^^^^^^^^^^^^^^^^

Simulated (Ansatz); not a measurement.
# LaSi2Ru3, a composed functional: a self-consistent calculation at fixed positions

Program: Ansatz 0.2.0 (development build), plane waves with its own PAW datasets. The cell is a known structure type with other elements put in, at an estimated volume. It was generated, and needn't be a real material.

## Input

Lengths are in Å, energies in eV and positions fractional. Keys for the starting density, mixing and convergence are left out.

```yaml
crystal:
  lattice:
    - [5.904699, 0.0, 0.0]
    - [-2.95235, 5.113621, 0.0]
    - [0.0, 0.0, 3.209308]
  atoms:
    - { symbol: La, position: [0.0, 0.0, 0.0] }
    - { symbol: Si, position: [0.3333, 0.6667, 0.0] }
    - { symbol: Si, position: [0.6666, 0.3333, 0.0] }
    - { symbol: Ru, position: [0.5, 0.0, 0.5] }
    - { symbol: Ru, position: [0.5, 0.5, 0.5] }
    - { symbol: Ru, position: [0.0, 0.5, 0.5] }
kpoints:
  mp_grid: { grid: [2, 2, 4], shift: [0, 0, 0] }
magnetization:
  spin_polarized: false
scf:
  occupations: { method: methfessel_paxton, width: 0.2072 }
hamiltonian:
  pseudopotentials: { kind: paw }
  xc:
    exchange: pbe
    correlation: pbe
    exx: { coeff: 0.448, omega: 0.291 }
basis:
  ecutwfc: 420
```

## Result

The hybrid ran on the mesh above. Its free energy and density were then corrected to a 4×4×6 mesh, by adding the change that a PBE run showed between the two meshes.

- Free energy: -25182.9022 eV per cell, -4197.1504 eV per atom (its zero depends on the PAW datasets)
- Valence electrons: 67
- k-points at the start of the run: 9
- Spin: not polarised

^^^^^^^^^^^^^^^^

**BRIEF**
Look above and return each line of the records exactly, from the very first through the line with "The hybrid ran", both included.

**WORKED SOLUTION**
Simulated (Ansatz); not a measurement.
# LaSi2Ru3, a composed functional: a self-consistent calculation at fixed positions

Program: Ansatz 0.2.0 (development build), plane waves with its own PAW datasets. The cell is a known structure type with other elements put in, at an estimated volume. It was generated, and needn't be a real material.

## Input

Lengths are in Å, energies in eV and positions fractional. Keys for the starting density, mixing and convergence are left out.

```yaml
crystal:
  lattice:
    - [5.904699, 0.0, 0.0]
    - [-2.95235, 5.113621, 0.0]
    - [0.0, 0.0, 3.209308]
  atoms:
    - { symbol: La, position: [0.0, 0.0, 0.0] }
    - { symbol: Si, position: [0.3333, 0.6667, 0.0] }
    - { symbol: Si, position: [0.6666, 0.3333, 0.0] }
    - { symbol: Ru, position: [0.5, 0.0, 0.5] }
    - { symbol: Ru, position: [0.5, 0.5, 0.5] }
    - { symbol: Ru, position: [0.0, 0.5, 0.5] }
kpoints:
  mp_grid: { grid: [2, 2, 4], shift: [0, 0, 0] }
magnetization:
  spin_polarized: false
scf:
  occupations: { method: methfessel_paxton, width: 0.2072 }
hamiltonian:
  pseudopotentials: { kind: paw }
  xc:
    exchange: pbe
    correlation: pbe
    exx: { coeff: 0.448, omega: 0.291 }
basis:
  ecutwfc: 420
```

## Result

The hybrid ran on the mesh above. Its free energy and density were then corrected to a 4×4×6 mesh, by adding the change that a PBE run showed between the two meshes.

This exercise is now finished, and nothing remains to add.